━━━━━ Dataset
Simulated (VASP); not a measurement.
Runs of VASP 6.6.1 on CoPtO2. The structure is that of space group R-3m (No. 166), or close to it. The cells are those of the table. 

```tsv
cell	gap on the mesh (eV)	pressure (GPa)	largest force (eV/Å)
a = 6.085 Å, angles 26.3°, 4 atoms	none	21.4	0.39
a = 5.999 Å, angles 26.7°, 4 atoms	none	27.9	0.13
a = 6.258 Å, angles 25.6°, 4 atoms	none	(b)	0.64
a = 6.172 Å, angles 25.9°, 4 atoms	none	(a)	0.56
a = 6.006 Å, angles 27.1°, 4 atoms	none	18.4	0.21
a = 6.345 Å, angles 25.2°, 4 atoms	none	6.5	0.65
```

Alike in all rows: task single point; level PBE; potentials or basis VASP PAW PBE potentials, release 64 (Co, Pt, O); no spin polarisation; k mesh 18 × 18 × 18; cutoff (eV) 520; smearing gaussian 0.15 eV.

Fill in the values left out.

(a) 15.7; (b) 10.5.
━━━━━━━━━━

__Work order__.
Give back the listing exactly, please, from its first line to the line containing "Fill in the values left out.", inclusive, and nothing past that line.

__Answer area__.
Simulated (VASP); not a measurement.
Runs of VASP 6.6.1 on CoPtO2. The structure is that of space group R-3m (No. 166), or close to it. The cells are those of the table. 

```tsv
cell	gap on the mesh (eV)	pressure (GPa)	largest force (eV/Å)
a = 6.085 Å, angles 26.3°, 4 atoms	none	21.4	0.39
a = 5.999 Å, angles 26.7°, 4 atoms	none	27.9	0.13
a = 6.258 Å, angles 25.6°, 4 atoms	none	(b)	0.64
a = 6.172 Å, angles 25.9°, 4 atoms	none	(a)	0.56
a = 6.006 Å, angles 27.1°, 4 atoms	none	18.4	0.21
a = 6.345 Å, angles 25.2°, 4 atoms	none	6.5	0.65
```

Alike in all rows: task single point; level PBE; potentials or basis VASP PAW PBE potentials, release 64 (Co, Pt, O); no spin polarisation; k mesh 18 × 18 × 18; cutoff (eV) 520; smearing gaussian 0.15 eV.

Fill in the values left out.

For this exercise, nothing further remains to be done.